-- Dataset extract --
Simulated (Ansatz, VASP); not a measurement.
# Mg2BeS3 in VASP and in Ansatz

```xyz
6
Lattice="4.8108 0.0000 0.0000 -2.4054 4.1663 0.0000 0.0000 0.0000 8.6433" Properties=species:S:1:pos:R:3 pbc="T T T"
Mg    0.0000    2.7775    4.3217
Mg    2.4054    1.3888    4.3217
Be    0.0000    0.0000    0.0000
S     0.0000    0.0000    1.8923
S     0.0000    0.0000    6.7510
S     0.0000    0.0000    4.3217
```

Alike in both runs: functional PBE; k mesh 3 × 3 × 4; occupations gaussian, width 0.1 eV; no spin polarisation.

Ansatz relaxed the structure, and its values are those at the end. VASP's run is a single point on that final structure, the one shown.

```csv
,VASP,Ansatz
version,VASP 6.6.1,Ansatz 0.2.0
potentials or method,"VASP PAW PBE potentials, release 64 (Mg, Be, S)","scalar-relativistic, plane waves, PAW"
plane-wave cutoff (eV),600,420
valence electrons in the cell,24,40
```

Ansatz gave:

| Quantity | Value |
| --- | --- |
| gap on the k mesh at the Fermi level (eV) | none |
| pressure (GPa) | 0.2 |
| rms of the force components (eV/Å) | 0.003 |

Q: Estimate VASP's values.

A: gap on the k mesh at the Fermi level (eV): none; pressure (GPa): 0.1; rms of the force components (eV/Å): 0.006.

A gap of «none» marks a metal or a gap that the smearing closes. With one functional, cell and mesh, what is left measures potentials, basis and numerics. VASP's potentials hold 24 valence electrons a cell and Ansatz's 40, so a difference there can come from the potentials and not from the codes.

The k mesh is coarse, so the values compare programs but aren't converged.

-- Work task --
Taking the entries from their first line through the line with "Alike in both", inclusive, restate each line word for word and give nothing else.

-- Exercise answer --
Simulated (Ansatz, VASP); not a measurement.
# Mg2BeS3 in VASP and in Ansatz

```xyz
6
Lattice="4.8108 0.0000 0.0000 -2.4054 4.1663 0.0000 0.0000 0.0000 8.6433" Properties=species:S:1:pos:R:3 pbc="T T T"
Mg    0.0000    2.7775    4.3217
Mg    2.4054    1.3888    4.3217
Be    0.0000    0.0000    0.0000
S     0.0000    0.0000    1.8923
S     0.0000    0.0000    6.7510
S     0.0000    0.0000    4.3217
```

Alike in both runs: functional PBE; k mesh 3 × 3 × 4; occupations gaussian, width 0.1 eV; no spin polarisation.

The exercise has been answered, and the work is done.